[Work request] Only an exact copy of the entries will serve as the answer.

*** Begin section ***
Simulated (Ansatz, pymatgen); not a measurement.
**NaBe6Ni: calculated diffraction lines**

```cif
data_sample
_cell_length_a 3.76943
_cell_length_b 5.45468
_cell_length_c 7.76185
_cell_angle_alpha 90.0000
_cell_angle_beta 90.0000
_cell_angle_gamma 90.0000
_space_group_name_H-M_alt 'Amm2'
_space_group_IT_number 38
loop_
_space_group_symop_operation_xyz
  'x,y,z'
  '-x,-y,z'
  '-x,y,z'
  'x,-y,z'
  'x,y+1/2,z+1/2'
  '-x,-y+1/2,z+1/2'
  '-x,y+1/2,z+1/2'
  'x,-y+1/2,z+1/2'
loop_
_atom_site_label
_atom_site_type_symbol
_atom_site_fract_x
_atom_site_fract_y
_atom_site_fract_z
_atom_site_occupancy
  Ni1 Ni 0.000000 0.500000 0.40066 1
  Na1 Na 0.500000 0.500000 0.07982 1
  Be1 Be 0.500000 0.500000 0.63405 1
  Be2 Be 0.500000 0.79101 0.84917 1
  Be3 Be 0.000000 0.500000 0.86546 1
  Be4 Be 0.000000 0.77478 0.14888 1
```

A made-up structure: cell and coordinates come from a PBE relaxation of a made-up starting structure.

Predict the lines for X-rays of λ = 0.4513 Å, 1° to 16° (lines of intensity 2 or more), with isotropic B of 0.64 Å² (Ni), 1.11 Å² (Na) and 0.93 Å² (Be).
*** End section ***

[Task answer]
Simulated (Ansatz, pymatgen); not a measurement.
**NaBe6Ni: calculated diffraction lines**

```cif
data_sample
_cell_length_a 3.76943
_cell_length_b 5.45468
_cell_length_c 7.76185
_cell_angle_alpha 90.0000
_cell_angle_beta 90.0000
_cell_angle_gamma 90.0000
_space_group_name_H-M_alt 'Amm2'
_space_group_IT_number 38
loop_
_space_group_symop_operation_xyz
  'x,y,z'
  '-x,-y,z'
  '-x,y,z'
  'x,-y,z'
  'x,y+1/2,z+1/2'
  '-x,-y+1/2,z+1/2'
  '-x,y+1/2,z+1/2'
  'x,-y+1/2,z+1/2'
loop_
_atom_site_label
_atom_site_type_symbol
_atom_site_fract_x
_atom_site_fract_y
_atom_site_fract_z
_atom_site_occupancy
  Ni1 Ni 0.000000 0.500000 0.40066 1
  Na1 Na 0.500000 0.500000 0.07982 1
  Be1 Be 0.500000 0.500000 0.63405 1
  Be2 Be 0.500000 0.79101 0.84917 1
  Be3 Be 0.000000 0.500000 0.86546 1
  Be4 Be 0.000000 0.77478 0.14888 1
```

A made-up structure: cell and coordinates come from a PBE relaxation of a made-up starting structure.

Predict the lines for X-rays of λ = 0.4513 Å, 1° to 16° (lines of intensity 2 or more), with isotropic B of 0.64 Å² (Ni), 1.11 Å² (Na) and 0.93 Å² (Be).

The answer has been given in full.